▶ **Exercise data**:
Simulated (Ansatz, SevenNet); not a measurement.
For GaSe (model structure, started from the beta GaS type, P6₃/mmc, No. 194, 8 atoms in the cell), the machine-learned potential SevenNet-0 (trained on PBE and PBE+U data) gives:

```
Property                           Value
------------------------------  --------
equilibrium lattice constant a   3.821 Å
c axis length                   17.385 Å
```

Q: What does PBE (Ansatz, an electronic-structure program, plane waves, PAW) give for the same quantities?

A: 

▶ **Task item**: Go through the material above line by line and copy it exactly.

▶ **Response**:
Simulated (Ansatz, SevenNet); not a measurement.
For GaSe (model structure, started from the beta GaS type, P6₃/mmc, No. 194, 8 atoms in the cell), the machine-learned potential SevenNet-0 (trained on PBE and PBE+U data) gives:

```
Property                           Value
------------------------------  --------
equilibrium lattice constant a   3.821 Å
c axis length                   17.385 Å
```

Q: What does PBE (Ansatz, an electronic-structure program, plane waves, PAW) give for the same quantities?

A: 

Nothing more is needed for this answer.